▶ [RECORDED INFORMATION]
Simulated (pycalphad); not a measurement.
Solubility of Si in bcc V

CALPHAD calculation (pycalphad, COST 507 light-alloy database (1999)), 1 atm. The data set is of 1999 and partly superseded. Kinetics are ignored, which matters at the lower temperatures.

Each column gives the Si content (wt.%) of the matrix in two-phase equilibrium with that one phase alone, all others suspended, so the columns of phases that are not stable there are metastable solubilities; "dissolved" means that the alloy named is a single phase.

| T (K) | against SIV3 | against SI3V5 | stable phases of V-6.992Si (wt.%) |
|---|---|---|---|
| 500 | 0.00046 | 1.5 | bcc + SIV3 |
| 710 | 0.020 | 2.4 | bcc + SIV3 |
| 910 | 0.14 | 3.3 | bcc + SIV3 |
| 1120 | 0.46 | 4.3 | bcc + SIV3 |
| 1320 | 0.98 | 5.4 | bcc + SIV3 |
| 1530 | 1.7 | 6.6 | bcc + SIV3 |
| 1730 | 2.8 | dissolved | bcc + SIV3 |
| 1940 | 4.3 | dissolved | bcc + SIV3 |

▶ [BRIEF]
Of the entries listed above, reproduce only the lines starting at the line containing "1.5 | bcc + SIV3 |" and ending at the line containing "2.8 | dissolved | bcc + SIV3 |". Include both, exactly as they stand.

▶ [PROBLEM SOLUTION]
| 500 | 0.00046 | 1.5 | bcc + SIV3 |
| 710 | 0.020 | 2.4 | bcc + SIV3 |
| 910 | 0.14 | 3.3 | bcc + SIV3 |
| 1120 | 0.46 | 4.3 | bcc + SIV3 |
| 1320 | 0.98 | 5.4 | bcc + SIV3 |
| 1530 | 1.7 | 6.6 | bcc + SIV3 |
| 1730 | 2.8 | dissolved | bcc + SIV3 |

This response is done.